EXERCISE :: Use the entries below and reproduce exactly the lines from the one containing "- Spin: no spin polarisation" down to the one containing "The input as", both of them included.

PROVIDED MATERIAL ::
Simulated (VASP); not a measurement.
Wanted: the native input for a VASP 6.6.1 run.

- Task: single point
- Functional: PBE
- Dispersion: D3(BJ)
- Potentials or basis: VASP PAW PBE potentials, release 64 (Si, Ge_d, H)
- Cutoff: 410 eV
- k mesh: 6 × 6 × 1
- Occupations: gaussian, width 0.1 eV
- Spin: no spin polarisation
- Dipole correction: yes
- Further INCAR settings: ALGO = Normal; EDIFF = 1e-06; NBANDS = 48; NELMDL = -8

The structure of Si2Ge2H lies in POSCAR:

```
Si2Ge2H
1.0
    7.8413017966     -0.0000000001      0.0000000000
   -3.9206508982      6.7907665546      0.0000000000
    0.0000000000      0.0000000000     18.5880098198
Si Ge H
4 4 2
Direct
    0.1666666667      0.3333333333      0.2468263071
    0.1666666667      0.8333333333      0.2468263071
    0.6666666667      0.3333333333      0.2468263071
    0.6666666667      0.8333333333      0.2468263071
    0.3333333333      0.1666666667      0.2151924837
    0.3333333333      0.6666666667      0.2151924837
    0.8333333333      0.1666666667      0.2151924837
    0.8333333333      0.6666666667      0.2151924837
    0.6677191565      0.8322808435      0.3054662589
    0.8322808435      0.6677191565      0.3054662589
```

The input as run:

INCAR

YOUR SOLUTION ::
- Spin: no spin polarisation
- Dipole correction: yes
- Further INCAR settings: ALGO = Normal; EDIFF = 1e-06; NBANDS = 48; NELMDL = -8

The structure of Si2Ge2H lies in POSCAR:

```
Si2Ge2H
1.0
    7.8413017966     -0.0000000001      0.0000000000
   -3.9206508982      6.7907665546      0.0000000000
    0.0000000000      0.0000000000     18.5880098198
Si Ge H
4 4 2
Direct
    0.1666666667      0.3333333333      0.2468263071
    0.1666666667      0.8333333333      0.2468263071
    0.6666666667      0.3333333333      0.2468263071
    0.6666666667      0.8333333333      0.2468263071
    0.3333333333      0.1666666667      0.2151924837
    0.3333333333      0.6666666667      0.2151924837
    0.8333333333      0.1666666667      0.2151924837
    0.8333333333      0.6666666667      0.2151924837
    0.6677191565      0.8322808435      0.3054662589
    0.8322808435      0.6677191565      0.3054662589
```

The input as run:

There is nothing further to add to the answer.